** DATA EXTRACT follows **

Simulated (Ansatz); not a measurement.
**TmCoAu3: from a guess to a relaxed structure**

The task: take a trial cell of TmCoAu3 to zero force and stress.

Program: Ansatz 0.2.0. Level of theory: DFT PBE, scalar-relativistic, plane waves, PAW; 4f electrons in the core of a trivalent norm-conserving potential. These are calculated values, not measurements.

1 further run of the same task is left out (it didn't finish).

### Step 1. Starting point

** End of DATA EXTRACT **

REQUIREMENT:
Every entry above should come back exactly as written.

RESPONSE AREA:
Simulated (Ansatz); not a measurement.
**TmCoAu3: from a guess to a relaxed structure**

The task: take a trial cell of TmCoAu3 to zero force and stress.

Program: Ansatz 0.2.0. Level of theory: DFT PBE, scalar-relativistic, plane waves, PAW; 4f electrons in the core of a trivalent norm-conserving potential. These are calculated values, not measurements.

1 further run of the same task is left out (it didn't finish).

### Step 1. Starting point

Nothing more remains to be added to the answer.